Work order: Copy every record below exactly as it appears.

___

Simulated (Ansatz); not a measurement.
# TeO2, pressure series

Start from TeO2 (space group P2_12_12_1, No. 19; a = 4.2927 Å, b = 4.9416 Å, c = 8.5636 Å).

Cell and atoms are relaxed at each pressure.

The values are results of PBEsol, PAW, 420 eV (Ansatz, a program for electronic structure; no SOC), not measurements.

___

Your solution:
Simulated (Ansatz); not a measurement.
# TeO2, pressure series

Start from TeO2 (space group P2_12_12_1, No. 19; a = 4.2927 Å, b = 4.9416 Å, c = 8.5636 Å).

Cell and atoms are relaxed at each pressure.

The values are results of PBEsol, PAW, 420 eV (Ansatz, a program for electronic structure; no SOC), not measurements.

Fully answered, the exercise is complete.